• [DATA SHOWN]:
════════════════════

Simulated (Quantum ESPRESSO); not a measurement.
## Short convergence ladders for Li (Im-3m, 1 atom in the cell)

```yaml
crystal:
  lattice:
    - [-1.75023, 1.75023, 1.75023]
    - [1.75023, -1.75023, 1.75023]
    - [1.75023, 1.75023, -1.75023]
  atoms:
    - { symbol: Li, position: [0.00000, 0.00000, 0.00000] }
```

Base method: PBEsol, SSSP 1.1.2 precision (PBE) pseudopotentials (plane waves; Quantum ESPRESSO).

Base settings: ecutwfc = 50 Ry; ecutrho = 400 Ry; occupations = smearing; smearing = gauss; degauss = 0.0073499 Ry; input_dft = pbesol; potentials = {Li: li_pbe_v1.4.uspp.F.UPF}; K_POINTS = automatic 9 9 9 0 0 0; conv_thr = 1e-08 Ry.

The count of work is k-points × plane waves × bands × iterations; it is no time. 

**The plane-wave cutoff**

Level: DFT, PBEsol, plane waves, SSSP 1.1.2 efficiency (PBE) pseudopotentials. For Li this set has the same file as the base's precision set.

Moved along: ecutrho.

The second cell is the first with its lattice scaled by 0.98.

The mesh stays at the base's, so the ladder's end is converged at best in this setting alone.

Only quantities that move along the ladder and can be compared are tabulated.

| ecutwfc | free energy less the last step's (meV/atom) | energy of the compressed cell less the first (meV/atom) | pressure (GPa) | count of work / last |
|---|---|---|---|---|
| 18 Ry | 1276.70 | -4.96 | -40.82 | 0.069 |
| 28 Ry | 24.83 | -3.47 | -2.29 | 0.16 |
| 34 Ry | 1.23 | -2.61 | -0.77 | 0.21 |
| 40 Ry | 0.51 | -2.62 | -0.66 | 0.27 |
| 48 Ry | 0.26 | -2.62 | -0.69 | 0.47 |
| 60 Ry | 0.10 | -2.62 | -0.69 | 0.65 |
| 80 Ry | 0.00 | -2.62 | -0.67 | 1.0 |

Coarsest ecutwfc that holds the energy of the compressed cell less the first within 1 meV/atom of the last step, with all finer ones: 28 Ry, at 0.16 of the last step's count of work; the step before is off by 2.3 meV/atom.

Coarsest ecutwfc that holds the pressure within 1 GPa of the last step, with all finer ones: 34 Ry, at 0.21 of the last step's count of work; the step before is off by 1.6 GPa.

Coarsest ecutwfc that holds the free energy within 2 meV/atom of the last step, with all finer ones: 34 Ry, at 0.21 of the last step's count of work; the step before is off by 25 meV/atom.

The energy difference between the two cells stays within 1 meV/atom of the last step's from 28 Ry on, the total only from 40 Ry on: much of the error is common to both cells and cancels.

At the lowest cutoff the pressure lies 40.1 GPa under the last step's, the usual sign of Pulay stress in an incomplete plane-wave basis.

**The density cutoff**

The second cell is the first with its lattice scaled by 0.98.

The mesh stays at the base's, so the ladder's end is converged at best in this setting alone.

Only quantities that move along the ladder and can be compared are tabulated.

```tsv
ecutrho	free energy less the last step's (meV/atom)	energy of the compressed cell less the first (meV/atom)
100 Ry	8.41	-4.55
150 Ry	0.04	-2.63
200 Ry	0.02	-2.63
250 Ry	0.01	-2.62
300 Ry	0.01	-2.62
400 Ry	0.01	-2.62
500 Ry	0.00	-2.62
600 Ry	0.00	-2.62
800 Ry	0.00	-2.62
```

════════════════════

• [REQUIREMENT]: The stopping point is the line containing "Base method: PBEsol, SSSP". Reproduce exactly every line of the material from the first through that one.

• [ANSWER BOX]:
Simulated (Quantum ESPRESSO); not a measurement.
## Short convergence ladders for Li (Im-3m, 1 atom in the cell)

```yaml
crystal:
  lattice:
    - [-1.75023, 1.75023, 1.75023]
    - [1.75023, -1.75023, 1.75023]
    - [1.75023, 1.75023, -1.75023]
  atoms:
    - { symbol: Li, position: [0.00000, 0.00000, 0.00000] }
```

Base method: PBEsol, SSSP 1.1.2 precision (PBE) pseudopotentials (plane waves; Quantum ESPRESSO).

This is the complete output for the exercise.